* Work request *
Output the entire listing below exactly as it stands.

*** Opening of Given information ***

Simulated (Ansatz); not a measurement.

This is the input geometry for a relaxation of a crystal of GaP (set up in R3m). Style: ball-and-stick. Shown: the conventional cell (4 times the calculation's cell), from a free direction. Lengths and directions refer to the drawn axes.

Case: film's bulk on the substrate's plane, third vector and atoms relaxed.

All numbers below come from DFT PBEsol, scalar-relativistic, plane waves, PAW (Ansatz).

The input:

*** Close of Given information ***

* Task response *
Simulated (Ansatz); not a measurement.

This is the input geometry for a relaxation of a crystal of GaP (set up in R3m). Style: ball-and-stick. Shown: the conventional cell (4 times the calculation's cell), from a free direction. Lengths and directions refer to the drawn axes.

Case: film's bulk on the substrate's plane, third vector and atoms relaxed.

All numbers below come from DFT PBEsol, scalar-relativistic, plane waves, PAW (Ansatz).

The input:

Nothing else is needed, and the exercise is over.